● WORK ORDER: Down to the last line, restate the listing below exactly.

(Beginning of RAW DATA)

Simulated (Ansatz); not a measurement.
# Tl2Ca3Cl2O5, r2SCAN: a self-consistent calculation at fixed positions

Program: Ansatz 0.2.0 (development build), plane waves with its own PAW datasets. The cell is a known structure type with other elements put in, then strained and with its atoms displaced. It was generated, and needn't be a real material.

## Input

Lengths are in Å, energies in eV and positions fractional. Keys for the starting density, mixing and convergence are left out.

(End of RAW DATA)

● WRITTEN REPLY:
Simulated (Ansatz); not a measurement.
# Tl2Ca3Cl2O5, r2SCAN: a self-consistent calculation at fixed positions

Program: Ansatz 0.2.0 (development build), plane waves with its own PAW datasets. The cell is a known structure type with other elements put in, then strained and with its atoms displaced. It was generated, and needn't be a real material.

## Input

Lengths are in Å, energies in eV and positions fractional. Keys for the starting density, mixing and convergence are left out.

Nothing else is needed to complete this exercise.